> [Brief]: Give back the whole listing exactly, line by line.

> [Supplied information]:

......

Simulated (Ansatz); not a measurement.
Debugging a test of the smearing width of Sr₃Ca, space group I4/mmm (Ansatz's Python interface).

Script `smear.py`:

......

> [Exercise solution]:
Simulated (Ansatz); not a measurement.
Debugging a test of the smearing width of Sr₃Ca, space group I4/mmm (Ansatz's Python interface).

Script `smear.py`:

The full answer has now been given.